Brief: Below are records; please set down exactly the lines from the first through the one containing "This step: optB88-vdW;".

Records provided Start Marker
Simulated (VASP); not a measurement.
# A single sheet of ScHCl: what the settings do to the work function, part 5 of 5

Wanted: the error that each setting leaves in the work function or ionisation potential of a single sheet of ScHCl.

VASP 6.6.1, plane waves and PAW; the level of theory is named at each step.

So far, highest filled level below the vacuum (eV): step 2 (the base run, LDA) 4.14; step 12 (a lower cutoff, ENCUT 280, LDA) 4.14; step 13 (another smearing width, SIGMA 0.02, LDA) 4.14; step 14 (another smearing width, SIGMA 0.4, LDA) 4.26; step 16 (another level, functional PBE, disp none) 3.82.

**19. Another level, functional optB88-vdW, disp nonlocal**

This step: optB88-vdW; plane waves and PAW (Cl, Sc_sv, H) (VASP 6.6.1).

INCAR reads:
Records provided End Marker

Response area:
Simulated (VASP); not a measurement.
# A single sheet of ScHCl: what the settings do to the work function, part 5 of 5

Wanted: the error that each setting leaves in the work function or ionisation potential of a single sheet of ScHCl.

VASP 6.6.1, plane waves and PAW; the level of theory is named at each step.

So far, highest filled level below the vacuum (eV): step 2 (the base run, LDA) 4.14; step 12 (a lower cutoff, ENCUT 280, LDA) 4.14; step 13 (another smearing width, SIGMA 0.02, LDA) 4.14; step 14 (another smearing width, SIGMA 0.4, LDA) 4.26; step 16 (another level, functional PBE, disp none) 3.82.

**19. Another level, functional optB88-vdW, disp nonlocal**

This step: optB88-vdW; plane waves and PAW (Cl, Sc_sv, H) (VASP 6.6.1).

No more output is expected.